▶ **WORK ORDER**
Each record below needs to be written out exactly as it reads.

▶ **DATA UNDER STUDY**

------

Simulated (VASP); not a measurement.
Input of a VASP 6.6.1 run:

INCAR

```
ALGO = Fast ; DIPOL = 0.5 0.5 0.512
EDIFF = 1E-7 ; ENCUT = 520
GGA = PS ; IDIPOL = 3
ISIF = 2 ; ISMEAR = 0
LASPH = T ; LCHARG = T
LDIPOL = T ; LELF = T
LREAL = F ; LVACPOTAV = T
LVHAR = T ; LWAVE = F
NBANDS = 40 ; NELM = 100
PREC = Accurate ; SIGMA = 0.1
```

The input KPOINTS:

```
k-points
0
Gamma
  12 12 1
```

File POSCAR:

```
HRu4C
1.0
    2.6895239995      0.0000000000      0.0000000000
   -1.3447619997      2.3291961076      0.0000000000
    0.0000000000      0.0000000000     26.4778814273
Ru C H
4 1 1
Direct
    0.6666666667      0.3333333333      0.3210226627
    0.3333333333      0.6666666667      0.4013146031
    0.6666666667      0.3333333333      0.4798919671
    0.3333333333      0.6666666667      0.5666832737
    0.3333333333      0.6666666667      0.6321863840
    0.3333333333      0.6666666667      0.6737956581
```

------

▶ **WRITTEN ANSWER**
Simulated (VASP); not a measurement.
Input of a VASP 6.6.1 run:

INCAR

```
ALGO = Fast ; DIPOL = 0.5 0.5 0.512
EDIFF = 1E-7 ; ENCUT = 520
GGA = PS ; IDIPOL = 3
ISIF = 2 ; ISMEAR = 0
LASPH = T ; LCHARG = T
LDIPOL = T ; LELF = T
LREAL = F ; LVACPOTAV = T
LVHAR = T ; LWAVE = F
NBANDS = 40 ; NELM = 100
PREC = Accurate ; SIGMA = 0.1
```

The input KPOINTS:

```
k-points
0
Gamma
  12 12 1
```

File POSCAR:

```
HRu4C
1.0
    2.6895239995      0.0000000000      0.0000000000
   -1.3447619997      2.3291961076      0.0000000000
    0.0000000000      0.0000000000     26.4778814273
Ru C H
4 1 1
Direct
    0.6666666667      0.3333333333      0.3210226627
    0.3333333333      0.6666666667      0.4013146031
    0.6666666667      0.3333333333      0.4798919671
    0.3333333333      0.6666666667      0.5666832737
    0.3333333333      0.6666666667      0.6321863840
    0.3333333333      0.6666666667      0.6737956581
```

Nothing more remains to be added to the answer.